Data records:
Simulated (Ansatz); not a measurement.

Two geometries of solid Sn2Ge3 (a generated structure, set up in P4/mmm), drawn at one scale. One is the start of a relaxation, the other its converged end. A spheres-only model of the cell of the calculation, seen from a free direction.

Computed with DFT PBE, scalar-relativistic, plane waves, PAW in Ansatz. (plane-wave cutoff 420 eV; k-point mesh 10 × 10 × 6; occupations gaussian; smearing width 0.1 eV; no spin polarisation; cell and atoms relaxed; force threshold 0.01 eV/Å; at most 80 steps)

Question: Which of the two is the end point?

Requirement:
Transcribe the material exactly as it reads.

Result:
Simulated (Ansatz); not a measurement.

Two geometries of solid Sn2Ge3 (a generated structure, set up in P4/mmm), drawn at one scale. One is the start of a relaxation, the other its converged end. A spheres-only model of the cell of the calculation, seen from a free direction.

Computed with DFT PBE, scalar-relativistic, plane waves, PAW in Ansatz. (plane-wave cutoff 420 eV; k-point mesh 10 × 10 × 6; occupations gaussian; smearing width 0.1 eV; no spin polarisation; cell and atoms relaxed; force threshold 0.01 eV/Å; at most 80 steps)

Question: Which of the two is the end point?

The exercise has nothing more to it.